* [Provided data]
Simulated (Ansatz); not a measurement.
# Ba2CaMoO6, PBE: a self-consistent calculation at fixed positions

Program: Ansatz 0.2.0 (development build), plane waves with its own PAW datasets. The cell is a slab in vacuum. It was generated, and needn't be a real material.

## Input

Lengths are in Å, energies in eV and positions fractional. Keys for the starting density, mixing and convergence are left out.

* [Task item]
Would you reproduce the material above exactly as it reads?

* [Task response]
Simulated (Ansatz); not a measurement.
# Ba2CaMoO6, PBE: a self-consistent calculation at fixed positions

Program: Ansatz 0.2.0 (development build), plane waves with its own PAW datasets. The cell is a slab in vacuum. It was generated, and needn't be a real material.

## Input

Lengths are in Å, energies in eV and positions fractional. Keys for the starting density, mixing and convergence are left out.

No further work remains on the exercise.